== Work request ==
Each record needs to be transcribed exactly.

== Listed records ==
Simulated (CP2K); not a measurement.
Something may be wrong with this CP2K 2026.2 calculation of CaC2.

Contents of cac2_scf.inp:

== Task solution ==
Simulated (CP2K); not a measurement.
Something may be wrong with this CP2K 2026.2 calculation of CaC2.

Contents of cac2_scf.inp:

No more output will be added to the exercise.